| Work instruction |
Retype exactly the lines below, beginning with the first and ending with the line where "25.8 | 331 |" appears.

☆ ☆ ☆ ☆ ☆ ☆ ☆

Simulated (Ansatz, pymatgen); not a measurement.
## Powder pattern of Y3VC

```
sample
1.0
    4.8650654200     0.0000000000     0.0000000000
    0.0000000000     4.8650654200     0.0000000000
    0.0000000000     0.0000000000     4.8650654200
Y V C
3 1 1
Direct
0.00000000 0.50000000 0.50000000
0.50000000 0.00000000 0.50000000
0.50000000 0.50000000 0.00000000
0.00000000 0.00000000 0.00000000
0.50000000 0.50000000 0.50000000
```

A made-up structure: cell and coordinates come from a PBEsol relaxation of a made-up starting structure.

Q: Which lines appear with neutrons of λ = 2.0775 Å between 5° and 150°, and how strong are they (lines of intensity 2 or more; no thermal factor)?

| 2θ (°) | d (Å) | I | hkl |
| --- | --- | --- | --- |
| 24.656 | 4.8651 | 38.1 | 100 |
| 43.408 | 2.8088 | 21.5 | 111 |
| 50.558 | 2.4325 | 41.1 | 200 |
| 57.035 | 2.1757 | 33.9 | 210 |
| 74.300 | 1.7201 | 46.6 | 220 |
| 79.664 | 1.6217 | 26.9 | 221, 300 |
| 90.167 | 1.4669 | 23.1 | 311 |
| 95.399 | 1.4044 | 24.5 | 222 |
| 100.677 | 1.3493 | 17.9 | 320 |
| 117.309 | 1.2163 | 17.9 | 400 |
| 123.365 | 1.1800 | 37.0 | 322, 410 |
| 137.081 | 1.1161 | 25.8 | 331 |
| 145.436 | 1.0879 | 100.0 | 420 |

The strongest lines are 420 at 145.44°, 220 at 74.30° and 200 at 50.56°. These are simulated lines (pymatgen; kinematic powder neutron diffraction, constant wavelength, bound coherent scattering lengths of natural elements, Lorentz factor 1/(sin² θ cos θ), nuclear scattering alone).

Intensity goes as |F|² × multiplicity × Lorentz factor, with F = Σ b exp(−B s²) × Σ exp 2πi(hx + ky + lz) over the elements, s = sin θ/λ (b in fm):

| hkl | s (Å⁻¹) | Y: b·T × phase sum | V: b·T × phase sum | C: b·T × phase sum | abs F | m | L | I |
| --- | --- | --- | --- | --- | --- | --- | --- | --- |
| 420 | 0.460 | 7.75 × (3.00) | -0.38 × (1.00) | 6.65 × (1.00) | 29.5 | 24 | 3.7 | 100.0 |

☆ ☆ ☆ ☆ ☆ ☆ ☆

| Expected answer |
Simulated (Ansatz, pymatgen); not a measurement.
## Powder pattern of Y3VC

```
sample
1.0
    4.8650654200     0.0000000000     0.0000000000
    0.0000000000     4.8650654200     0.0000000000
    0.0000000000     0.0000000000     4.8650654200
Y V C
3 1 1
Direct
0.00000000 0.50000000 0.50000000
0.50000000 0.00000000 0.50000000
0.50000000 0.50000000 0.00000000
0.00000000 0.00000000 0.00000000
0.50000000 0.50000000 0.50000000
```

A made-up structure: cell and coordinates come from a PBEsol relaxation of a made-up starting structure.

Q: Which lines appear with neutrons of λ = 2.0775 Å between 5° and 150°, and how strong are they (lines of intensity 2 or more; no thermal factor)?

| 2θ (°) | d (Å) | I | hkl |
| --- | --- | --- | --- |
| 24.656 | 4.8651 | 38.1 | 100 |
| 43.408 | 2.8088 | 21.5 | 111 |
| 50.558 | 2.4325 | 41.1 | 200 |
| 57.035 | 2.1757 | 33.9 | 210 |
| 74.300 | 1.7201 | 46.6 | 220 |
| 79.664 | 1.6217 | 26.9 | 221, 300 |
| 90.167 | 1.4669 | 23.1 | 311 |
| 95.399 | 1.4044 | 24.5 | 222 |
| 100.677 | 1.3493 | 17.9 | 320 |
| 117.309 | 1.2163 | 17.9 | 400 |
| 123.365 | 1.1800 | 37.0 | 322, 410 |
| 137.081 | 1.1161 | 25.8 | 331 |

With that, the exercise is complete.